-------- RECORDS SUPPLIED --------

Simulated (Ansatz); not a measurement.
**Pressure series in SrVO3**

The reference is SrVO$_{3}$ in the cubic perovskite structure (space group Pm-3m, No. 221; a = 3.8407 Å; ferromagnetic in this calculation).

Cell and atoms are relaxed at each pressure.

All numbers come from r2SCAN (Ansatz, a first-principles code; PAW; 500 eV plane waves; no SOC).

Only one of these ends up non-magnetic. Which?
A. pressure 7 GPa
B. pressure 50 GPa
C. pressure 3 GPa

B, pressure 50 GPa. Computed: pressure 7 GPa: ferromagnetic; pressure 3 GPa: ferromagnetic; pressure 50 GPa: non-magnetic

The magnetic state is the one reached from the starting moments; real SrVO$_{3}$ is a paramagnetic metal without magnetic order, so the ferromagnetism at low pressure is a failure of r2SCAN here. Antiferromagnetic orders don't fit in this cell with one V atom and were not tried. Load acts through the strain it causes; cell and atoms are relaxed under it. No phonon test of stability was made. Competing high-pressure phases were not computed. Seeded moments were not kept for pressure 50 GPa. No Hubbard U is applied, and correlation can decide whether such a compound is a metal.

--------

### EXERCISE:
Reproduce the entries above in full, verbatim.

### WRITTEN ANSWER:
Simulated (Ansatz); not a measurement.
**Pressure series in SrVO3**

The reference is SrVO$_{3}$ in the cubic perovskite structure (space group Pm-3m, No. 221; a = 3.8407 Å; ferromagnetic in this calculation).

Cell and atoms are relaxed at each pressure.

All numbers come from r2SCAN (Ansatz, a first-principles code; PAW; 500 eV plane waves; no SOC).

Only one of these ends up non-magnetic. Which?
A. pressure 7 GPa
B. pressure 50 GPa
C. pressure 3 GPa

B, pressure 50 GPa. Computed: pressure 7 GPa: ferromagnetic; pressure 3 GPa: ferromagnetic; pressure 50 GPa: non-magnetic

The magnetic state is the one reached from the starting moments; real SrVO$_{3}$ is a paramagnetic metal without magnetic order, so the ferromagnetism at low pressure is a failure of r2SCAN here. Antiferromagnetic orders don't fit in this cell with one V atom and were not tried. Load acts through the strain it causes; cell and atoms are relaxed under it. No phonon test of stability was made. Competing high-pressure phases were not computed. Seeded moments were not kept for pressure 50 GPa. No Hubbard U is applied, and correlation can decide whether such a compound is a metal.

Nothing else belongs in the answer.